--- REQUIRED ACTION ---
Keep only the lines from the start of the data through the line containing "The cell holds", and output them exactly.

--- DATASET ---
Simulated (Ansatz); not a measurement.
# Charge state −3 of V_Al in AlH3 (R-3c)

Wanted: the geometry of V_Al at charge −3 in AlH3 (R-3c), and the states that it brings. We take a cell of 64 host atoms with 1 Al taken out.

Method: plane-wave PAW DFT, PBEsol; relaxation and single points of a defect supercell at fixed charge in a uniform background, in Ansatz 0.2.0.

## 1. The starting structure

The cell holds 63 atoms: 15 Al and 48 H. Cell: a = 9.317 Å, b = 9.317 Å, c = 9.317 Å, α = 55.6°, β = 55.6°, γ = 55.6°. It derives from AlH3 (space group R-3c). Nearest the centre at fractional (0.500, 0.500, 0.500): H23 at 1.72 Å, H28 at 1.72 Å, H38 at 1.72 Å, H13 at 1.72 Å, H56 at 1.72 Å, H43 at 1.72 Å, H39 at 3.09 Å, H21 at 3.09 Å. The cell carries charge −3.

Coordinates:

--- EXERCISE ANSWER ---
Simulated (Ansatz); not a measurement.
# Charge state −3 of V_Al in AlH3 (R-3c)

Wanted: the geometry of V_Al at charge −3 in AlH3 (R-3c), and the states that it brings. We take a cell of 64 host atoms with 1 Al taken out.

Method: plane-wave PAW DFT, PBEsol; relaxation and single points of a defect supercell at fixed charge in a uniform background, in Ansatz 0.2.0.

## 1. The starting structure

The cell holds 63 atoms: 15 Al and 48 H. Cell: a = 9.317 Å, b = 9.317 Å, c = 9.317 Å, α = 55.6°, β = 55.6°, γ = 55.6°. It derives from AlH3 (space group R-3c). Nearest the centre at fractional (0.500, 0.500, 0.500): H23 at 1.72 Å, H28 at 1.72 Å, H38 at 1.72 Å, H13 at 1.72 Å, H56 at 1.72 Å, H43 at 1.72 Å, H39 at 3.09 Å, H21 at 3.09 Å. The cell carries charge −3.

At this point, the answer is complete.